§ Required action: Return the listing in full. Keep each line exactly as it is.

§ Entries provided:
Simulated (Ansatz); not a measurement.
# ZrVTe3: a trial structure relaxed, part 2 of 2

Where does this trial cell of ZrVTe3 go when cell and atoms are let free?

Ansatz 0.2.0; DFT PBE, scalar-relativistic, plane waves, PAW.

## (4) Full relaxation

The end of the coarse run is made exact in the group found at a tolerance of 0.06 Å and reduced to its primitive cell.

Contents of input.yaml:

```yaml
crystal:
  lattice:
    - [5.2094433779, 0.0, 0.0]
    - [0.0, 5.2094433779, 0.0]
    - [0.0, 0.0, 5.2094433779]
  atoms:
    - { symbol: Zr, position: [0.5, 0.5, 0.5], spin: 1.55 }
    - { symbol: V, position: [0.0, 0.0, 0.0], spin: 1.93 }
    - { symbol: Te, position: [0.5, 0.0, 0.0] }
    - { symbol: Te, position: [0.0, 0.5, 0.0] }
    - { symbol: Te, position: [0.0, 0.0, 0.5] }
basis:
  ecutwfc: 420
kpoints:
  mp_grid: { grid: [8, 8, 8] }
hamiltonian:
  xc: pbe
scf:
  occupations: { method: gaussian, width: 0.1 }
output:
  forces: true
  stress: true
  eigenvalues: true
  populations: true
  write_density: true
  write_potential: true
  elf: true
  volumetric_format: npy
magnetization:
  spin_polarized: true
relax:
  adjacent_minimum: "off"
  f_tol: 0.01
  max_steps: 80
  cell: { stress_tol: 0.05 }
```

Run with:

§ Exercise output:
Simulated (Ansatz); not a measurement.
# ZrVTe3: a trial structure relaxed, part 2 of 2

Where does this trial cell of ZrVTe3 go when cell and atoms are let free?

Ansatz 0.2.0; DFT PBE, scalar-relativistic, plane waves, PAW.

## (4) Full relaxation

The end of the coarse run is made exact in the group found at a tolerance of 0.06 Å and reduced to its primitive cell.

Contents of input.yaml:

```yaml
crystal:
  lattice:
    - [5.2094433779, 0.0, 0.0]
    - [0.0, 5.2094433779, 0.0]
    - [0.0, 0.0, 5.2094433779]
  atoms:
    - { symbol: Zr, position: [0.5, 0.5, 0.5], spin: 1.55 }
    - { symbol: V, position: [0.0, 0.0, 0.0], spin: 1.93 }
    - { symbol: Te, position: [0.5, 0.0, 0.0] }
    - { symbol: Te, position: [0.0, 0.5, 0.0] }
    - { symbol: Te, position: [0.0, 0.0, 0.5] }
basis:
  ecutwfc: 420
kpoints:
  mp_grid: { grid: [8, 8, 8] }
hamiltonian:
  xc: pbe
scf:
  occupations: { method: gaussian, width: 0.1 }
output:
  forces: true
  stress: true
  eigenvalues: true
  populations: true
  write_density: true
  write_potential: true
  elf: true
  volumetric_format: npy
magnetization:
  spin_polarized: true
relax:
  adjacent_minimum: "off"
  f_tol: 0.01
  max_steps: 80
  cell: { stress_tol: 0.05 }
```

Run with:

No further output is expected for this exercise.